__________

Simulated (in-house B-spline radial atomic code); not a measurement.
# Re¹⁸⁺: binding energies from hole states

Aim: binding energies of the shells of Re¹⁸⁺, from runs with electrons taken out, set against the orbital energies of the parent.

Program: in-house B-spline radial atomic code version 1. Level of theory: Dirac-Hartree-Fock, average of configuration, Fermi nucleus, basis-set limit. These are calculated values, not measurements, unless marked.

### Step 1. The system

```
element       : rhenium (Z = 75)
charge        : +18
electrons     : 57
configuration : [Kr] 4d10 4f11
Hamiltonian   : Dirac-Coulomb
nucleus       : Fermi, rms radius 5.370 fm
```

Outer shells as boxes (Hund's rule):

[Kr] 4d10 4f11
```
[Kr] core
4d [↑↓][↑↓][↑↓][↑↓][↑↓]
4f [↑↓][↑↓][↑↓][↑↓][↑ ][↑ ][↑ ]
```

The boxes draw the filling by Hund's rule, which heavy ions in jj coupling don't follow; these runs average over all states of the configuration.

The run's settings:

__________

*Brief*
In the entries above, please find the line with "Aim: binding energies" and the line with "The boxes draw", then write out exactly those two lines and every line between them, and nothing more.

*Your response*
Aim: binding energies of the shells of Re¹⁸⁺, from runs with electrons taken out, set against the orbital energies of the parent.

Program: in-house B-spline radial atomic code version 1. Level of theory: Dirac-Hartree-Fock, average of configuration, Fermi nucleus, basis-set limit. These are calculated values, not measurements, unless marked.

### Step 1. The system

```
element       : rhenium (Z = 75)
charge        : +18
electrons     : 57
configuration : [Kr] 4d10 4f11
Hamiltonian   : Dirac-Coulomb
nucleus       : Fermi, rms radius 5.370 fm
```

Outer shells as boxes (Hund's rule):

[Kr] 4d10 4f11
```
[Kr] core
4d [↑↓][↑↓][↑↓][↑↓][↑↓]
4f [↑↓][↑↓][↑↓][↑↓][↑ ][↑ ][↑ ]
```

The boxes draw the filling by Hund's rule, which heavy ions in jj coupling don't follow; these runs average over all states of the configuration.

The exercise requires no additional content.